Print every line of the records below exactly as it reads.

[[ DATA SHOWN, beginning ]]
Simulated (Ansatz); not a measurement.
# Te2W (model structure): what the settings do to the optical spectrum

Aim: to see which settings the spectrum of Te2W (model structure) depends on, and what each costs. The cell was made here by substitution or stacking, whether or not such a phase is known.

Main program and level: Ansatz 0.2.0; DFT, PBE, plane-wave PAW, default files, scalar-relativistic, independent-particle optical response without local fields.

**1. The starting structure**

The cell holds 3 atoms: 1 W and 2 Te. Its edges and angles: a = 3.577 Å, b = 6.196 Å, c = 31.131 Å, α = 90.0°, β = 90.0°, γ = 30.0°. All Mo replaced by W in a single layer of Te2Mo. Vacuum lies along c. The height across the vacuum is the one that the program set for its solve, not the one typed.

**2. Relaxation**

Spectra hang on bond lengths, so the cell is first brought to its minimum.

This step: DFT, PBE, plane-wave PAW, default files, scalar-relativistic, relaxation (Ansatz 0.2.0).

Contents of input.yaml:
[[ DATA SHOWN, end ]]

» RESPONSE BOX:
Simulated (Ansatz); not a measurement.
# Te2W (model structure): what the settings do to the optical spectrum

Aim: to see which settings the spectrum of Te2W (model structure) depends on, and what each costs. The cell was made here by substitution or stacking, whether or not such a phase is known.

Main program and level: Ansatz 0.2.0; DFT, PBE, plane-wave PAW, default files, scalar-relativistic, independent-particle optical response without local fields.

**1. The starting structure**

The cell holds 3 atoms: 1 W and 2 Te. Its edges and angles: a = 3.577 Å, b = 6.196 Å, c = 31.131 Å, α = 90.0°, β = 90.0°, γ = 30.0°. All Mo replaced by W in a single layer of Te2Mo. Vacuum lies along c. The height across the vacuum is the one that the program set for its solve, not the one typed.

**2. Relaxation**

Spectra hang on bond lengths, so the cell is first brought to its minimum.

This step: DFT, PBE, plane-wave PAW, default files, scalar-relativistic, relaxation (Ansatz 0.2.0).

Contents of input.yaml:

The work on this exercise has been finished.